*** Dataset ***
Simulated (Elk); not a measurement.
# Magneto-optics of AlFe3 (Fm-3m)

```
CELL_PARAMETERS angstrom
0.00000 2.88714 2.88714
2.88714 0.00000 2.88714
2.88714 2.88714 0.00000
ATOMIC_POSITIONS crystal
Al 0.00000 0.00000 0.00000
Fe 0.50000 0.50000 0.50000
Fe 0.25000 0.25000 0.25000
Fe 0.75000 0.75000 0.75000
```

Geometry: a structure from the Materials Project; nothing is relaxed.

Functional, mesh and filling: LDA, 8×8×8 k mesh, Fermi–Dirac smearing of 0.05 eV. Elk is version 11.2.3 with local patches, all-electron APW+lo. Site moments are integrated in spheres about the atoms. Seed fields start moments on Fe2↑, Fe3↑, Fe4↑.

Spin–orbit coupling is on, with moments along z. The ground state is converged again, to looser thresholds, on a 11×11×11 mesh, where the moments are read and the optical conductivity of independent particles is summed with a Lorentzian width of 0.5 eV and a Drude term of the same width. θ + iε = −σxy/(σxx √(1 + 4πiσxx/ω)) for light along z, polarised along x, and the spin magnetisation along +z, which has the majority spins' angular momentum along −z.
*** End of Dataset ***

From the listing above, extract every line exactly as it stands.

Simulated (Elk); not a measurement.
# Magneto-optics of AlFe3 (Fm-3m)

```
CELL_PARAMETERS angstrom
0.00000 2.88714 2.88714
2.88714 0.00000 2.88714
2.88714 2.88714 0.00000
ATOMIC_POSITIONS crystal
Al 0.00000 0.00000 0.00000
Fe 0.50000 0.50000 0.50000
Fe 0.25000 0.25000 0.25000
Fe 0.75000 0.75000 0.75000
```

Geometry: a structure from the Materials Project; nothing is relaxed.

Functional, mesh and filling: LDA, 8×8×8 k mesh, Fermi–Dirac smearing of 0.05 eV. Elk is version 11.2.3 with local patches, all-electron APW+lo. Site moments are integrated in spheres about the atoms. Seed fields start moments on Fe2↑, Fe3↑, Fe4↑.

Spin–orbit coupling is on, with moments along z. The ground state is converged again, to looser thresholds, on a 11×11×11 mesh, where the moments are read and the optical conductivity of independent particles is summed with a Lorentzian width of 0.5 eV and a Drude term of the same width. θ + iε = −σxy/(σxx √(1 + 4πiσxx/ω)) for light along z, polarised along x, and the spin magnetisation along +z, which has the majority spins' angular momentum along −z.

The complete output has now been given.